• Task item: The data below must be copied in full and without any change.

• Source information:
--*--
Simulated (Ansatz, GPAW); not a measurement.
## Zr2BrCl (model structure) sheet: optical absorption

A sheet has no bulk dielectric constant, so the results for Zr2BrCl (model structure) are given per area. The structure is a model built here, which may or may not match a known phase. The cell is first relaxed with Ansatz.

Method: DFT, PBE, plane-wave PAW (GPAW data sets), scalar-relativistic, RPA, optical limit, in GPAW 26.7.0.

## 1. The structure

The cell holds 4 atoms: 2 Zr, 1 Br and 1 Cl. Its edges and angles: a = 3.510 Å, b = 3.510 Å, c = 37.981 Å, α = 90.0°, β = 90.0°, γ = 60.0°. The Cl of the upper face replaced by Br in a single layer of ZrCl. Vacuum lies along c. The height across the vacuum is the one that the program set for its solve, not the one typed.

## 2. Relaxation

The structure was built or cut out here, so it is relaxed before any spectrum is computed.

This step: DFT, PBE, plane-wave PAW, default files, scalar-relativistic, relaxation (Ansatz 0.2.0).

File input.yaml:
--*--

• Written solution:
Simulated (Ansatz, GPAW); not a measurement.
## Zr2BrCl (model structure) sheet: optical absorption

A sheet has no bulk dielectric constant, so the results for Zr2BrCl (model structure) are given per area. The structure is a model built here, which may or may not match a known phase. The cell is first relaxed with Ansatz.

Method: DFT, PBE, plane-wave PAW (GPAW data sets), scalar-relativistic, RPA, optical limit, in GPAW 26.7.0.

## 1. The structure

The cell holds 4 atoms: 2 Zr, 1 Br and 1 Cl. Its edges and angles: a = 3.510 Å, b = 3.510 Å, c = 37.981 Å, α = 90.0°, β = 90.0°, γ = 60.0°. The Cl of the upper face replaced by Br in a single layer of ZrCl. Vacuum lies along c. The height across the vacuum is the one that the program set for its solve, not the one typed.

## 2. Relaxation

The structure was built or cut out here, so it is relaxed before any spectrum is computed.

This step: DFT, PBE, plane-wave PAW, default files, scalar-relativistic, relaxation (Ansatz 0.2.0).

File input.yaml:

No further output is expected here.